▶ [Task item]: Everything from the top of the data below through the line with "Magnetic state: ferromagnetic, site" should be duplicated exactly, and nothing past it.

▶ [Entries supplied]:
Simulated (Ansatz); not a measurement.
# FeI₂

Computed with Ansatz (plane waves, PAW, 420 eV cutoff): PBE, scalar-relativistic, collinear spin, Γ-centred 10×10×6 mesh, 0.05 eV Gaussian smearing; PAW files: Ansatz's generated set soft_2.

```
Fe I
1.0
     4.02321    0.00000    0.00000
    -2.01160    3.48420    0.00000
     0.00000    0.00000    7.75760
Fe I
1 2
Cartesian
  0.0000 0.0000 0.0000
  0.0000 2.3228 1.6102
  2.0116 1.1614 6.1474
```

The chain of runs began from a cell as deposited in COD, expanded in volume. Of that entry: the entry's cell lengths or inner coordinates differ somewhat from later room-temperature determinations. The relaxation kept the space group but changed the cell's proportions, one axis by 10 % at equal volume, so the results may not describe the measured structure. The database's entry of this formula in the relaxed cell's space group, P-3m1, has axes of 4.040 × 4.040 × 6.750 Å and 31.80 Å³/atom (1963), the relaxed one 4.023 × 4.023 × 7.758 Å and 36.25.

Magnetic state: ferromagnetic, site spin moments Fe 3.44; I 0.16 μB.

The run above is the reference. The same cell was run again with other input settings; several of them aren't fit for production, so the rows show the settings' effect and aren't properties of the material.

▶ [Response]:
Simulated (Ansatz); not a measurement.
# FeI₂

Computed with Ansatz (plane waves, PAW, 420 eV cutoff): PBE, scalar-relativistic, collinear spin, Γ-centred 10×10×6 mesh, 0.05 eV Gaussian smearing; PAW files: Ansatz's generated set soft_2.

```
Fe I
1.0
     4.02321    0.00000    0.00000
    -2.01160    3.48420    0.00000
     0.00000    0.00000    7.75760
Fe I
1 2
Cartesian
  0.0000 0.0000 0.0000
  0.0000 2.3228 1.6102
  2.0116 1.1614 6.1474
```

The chain of runs began from a cell as deposited in COD, expanded in volume. Of that entry: the entry's cell lengths or inner coordinates differ somewhat from later room-temperature determinations. The relaxation kept the space group but changed the cell's proportions, one axis by 10 % at equal volume, so the results may not describe the measured structure. The database's entry of this formula in the relaxed cell's space group, P-3m1, has axes of 4.040 × 4.040 × 6.750 Å and 31.80 Å³/atom (1963), the relaxed one 4.023 × 4.023 × 7.758 Å and 36.25.

Magnetic state: ferromagnetic, site spin moments Fe 3.44; I 0.16 μB.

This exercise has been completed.